▸ **Exercise**: Print the lines below exactly as written, with none missing.

▸ **Data under study**:
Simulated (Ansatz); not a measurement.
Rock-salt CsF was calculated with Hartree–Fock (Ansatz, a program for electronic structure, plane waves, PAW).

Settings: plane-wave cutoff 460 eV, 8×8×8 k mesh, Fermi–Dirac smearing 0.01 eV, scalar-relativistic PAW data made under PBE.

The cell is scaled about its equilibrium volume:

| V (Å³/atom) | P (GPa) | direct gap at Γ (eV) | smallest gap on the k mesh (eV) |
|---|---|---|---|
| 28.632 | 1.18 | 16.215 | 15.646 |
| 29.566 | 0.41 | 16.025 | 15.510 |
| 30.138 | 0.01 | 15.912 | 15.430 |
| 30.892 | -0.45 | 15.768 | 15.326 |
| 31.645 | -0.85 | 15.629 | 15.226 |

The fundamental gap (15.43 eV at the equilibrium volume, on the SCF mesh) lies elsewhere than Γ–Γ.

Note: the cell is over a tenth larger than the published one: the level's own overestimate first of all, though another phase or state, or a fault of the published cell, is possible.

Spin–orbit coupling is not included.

▸ **Task result**:
Simulated (Ansatz); not a measurement.
Rock-salt CsF was calculated with Hartree–Fock (Ansatz, a program for electronic structure, plane waves, PAW).

Settings: plane-wave cutoff 460 eV, 8×8×8 k mesh, Fermi–Dirac smearing 0.01 eV, scalar-relativistic PAW data made under PBE.

The cell is scaled about its equilibrium volume:

| V (Å³/atom) | P (GPa) | direct gap at Γ (eV) | smallest gap on the k mesh (eV) |
|---|---|---|---|
| 28.632 | 1.18 | 16.215 | 15.646 |
| 29.566 | 0.41 | 16.025 | 15.510 |
| 30.138 | 0.01 | 15.912 | 15.430 |
| 30.892 | -0.45 | 15.768 | 15.326 |
| 31.645 | -0.85 | 15.629 | 15.226 |

The fundamental gap (15.43 eV at the equilibrium volume, on the SCF mesh) lies elsewhere than Γ–Γ.

Note: the cell is over a tenth larger than the published one: the level's own overestimate first of all, though another phase or state, or a fault of the published cell, is possible.

Spin–orbit coupling is not included.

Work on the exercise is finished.